▶ [DATA RECORDS]
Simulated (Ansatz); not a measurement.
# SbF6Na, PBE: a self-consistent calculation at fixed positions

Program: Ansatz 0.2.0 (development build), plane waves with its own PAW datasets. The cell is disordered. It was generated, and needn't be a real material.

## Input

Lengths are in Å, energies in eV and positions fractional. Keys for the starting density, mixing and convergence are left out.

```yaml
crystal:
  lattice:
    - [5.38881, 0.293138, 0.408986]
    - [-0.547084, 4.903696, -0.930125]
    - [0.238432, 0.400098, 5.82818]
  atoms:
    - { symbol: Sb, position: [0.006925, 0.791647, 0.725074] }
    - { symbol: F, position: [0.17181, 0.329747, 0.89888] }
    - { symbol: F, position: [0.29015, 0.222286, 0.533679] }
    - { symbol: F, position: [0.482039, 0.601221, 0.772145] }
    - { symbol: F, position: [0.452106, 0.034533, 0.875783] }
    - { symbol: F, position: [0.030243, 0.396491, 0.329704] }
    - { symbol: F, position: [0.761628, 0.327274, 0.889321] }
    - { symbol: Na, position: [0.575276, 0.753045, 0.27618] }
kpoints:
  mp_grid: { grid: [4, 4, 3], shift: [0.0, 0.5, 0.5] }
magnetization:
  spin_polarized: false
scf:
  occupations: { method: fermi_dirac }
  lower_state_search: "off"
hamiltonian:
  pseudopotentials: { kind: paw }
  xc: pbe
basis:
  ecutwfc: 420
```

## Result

▶ [REQUIREMENT] Copy out every entry above exactly.

▶ [EXERCISE RESPONSE]
Simulated (Ansatz); not a measurement.
# SbF6Na, PBE: a self-consistent calculation at fixed positions

Program: Ansatz 0.2.0 (development build), plane waves with its own PAW datasets. The cell is disordered. It was generated, and needn't be a real material.

## Input

Lengths are in Å, energies in eV and positions fractional. Keys for the starting density, mixing and convergence are left out.

```yaml
crystal:
  lattice:
    - [5.38881, 0.293138, 0.408986]
    - [-0.547084, 4.903696, -0.930125]
    - [0.238432, 0.400098, 5.82818]
  atoms:
    - { symbol: Sb, position: [0.006925, 0.791647, 0.725074] }
    - { symbol: F, position: [0.17181, 0.329747, 0.89888] }
    - { symbol: F, position: [0.29015, 0.222286, 0.533679] }
    - { symbol: F, position: [0.482039, 0.601221, 0.772145] }
    - { symbol: F, position: [0.452106, 0.034533, 0.875783] }
    - { symbol: F, position: [0.030243, 0.396491, 0.329704] }
    - { symbol: F, position: [0.761628, 0.327274, 0.889321] }
    - { symbol: Na, position: [0.575276, 0.753045, 0.27618] }
kpoints:
  mp_grid: { grid: [4, 4, 3], shift: [0.0, 0.5, 0.5] }
magnetization:
  spin_polarized: false
scf:
  occupations: { method: fermi_dirac }
  lower_state_search: "off"
hamiltonian:
  pseudopotentials: { kind: paw }
  xc: pbe
basis:
  ecutwfc: 420
```

## Result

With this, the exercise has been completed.